#####
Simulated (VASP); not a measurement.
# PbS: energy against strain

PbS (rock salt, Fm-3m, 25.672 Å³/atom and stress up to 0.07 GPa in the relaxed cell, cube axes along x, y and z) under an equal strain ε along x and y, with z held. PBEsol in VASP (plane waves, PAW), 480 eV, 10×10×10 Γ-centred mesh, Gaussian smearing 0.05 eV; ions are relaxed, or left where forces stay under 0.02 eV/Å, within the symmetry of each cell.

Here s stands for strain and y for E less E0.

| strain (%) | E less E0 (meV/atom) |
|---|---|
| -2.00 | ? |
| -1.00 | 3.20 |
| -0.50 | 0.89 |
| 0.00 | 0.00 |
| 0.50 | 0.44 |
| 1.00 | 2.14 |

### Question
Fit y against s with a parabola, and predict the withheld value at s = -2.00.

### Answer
#####

▸ Work order
Beginning with the line containing "Here s stands for strain and y for E less E0." in the material above, copy every line exactly until you have copied the line containing "Fit y against".

▸ Reply
Here s stands for strain and y for E less E0.

| strain (%) | E less E0 (meV/atom) |
|---|---|
| -2.00 | ? |
| -1.00 | 3.20 |
| -0.50 | 0.89 |
| 0.00 | 0.00 |
| 0.50 | 0.44 |
| 1.00 | 2.14 |

### Question
Fit y against s with a parabola, and predict the withheld value at s = -2.00.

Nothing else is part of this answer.